--------------------

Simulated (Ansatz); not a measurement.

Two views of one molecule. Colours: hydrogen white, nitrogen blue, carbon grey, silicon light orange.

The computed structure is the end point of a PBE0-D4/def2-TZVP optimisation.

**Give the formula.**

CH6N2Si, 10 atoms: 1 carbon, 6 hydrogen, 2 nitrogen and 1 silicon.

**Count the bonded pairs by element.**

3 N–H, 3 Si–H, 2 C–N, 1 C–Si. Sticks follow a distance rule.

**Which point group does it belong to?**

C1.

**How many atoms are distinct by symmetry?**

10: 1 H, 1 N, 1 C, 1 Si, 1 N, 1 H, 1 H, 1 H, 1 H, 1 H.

--------------------

Retype the records above in full. Every word should match.

Simulated (Ansatz); not a measurement.

Two views of one molecule. Colours: hydrogen white, nitrogen blue, carbon grey, silicon light orange.

The computed structure is the end point of a PBE0-D4/def2-TZVP optimisation.

**Give the formula.**

CH6N2Si, 10 atoms: 1 carbon, 6 hydrogen, 2 nitrogen and 1 silicon.

**Count the bonded pairs by element.**

3 N–H, 3 Si–H, 2 C–N, 1 C–Si. Sticks follow a distance rule.

**Which point group does it belong to?**

C1.

**How many atoms are distinct by symmetry?**

10: 1 H, 1 N, 1 C, 1 Si, 1 N, 1 H, 1 H, 1 H, 1 H, 1 H.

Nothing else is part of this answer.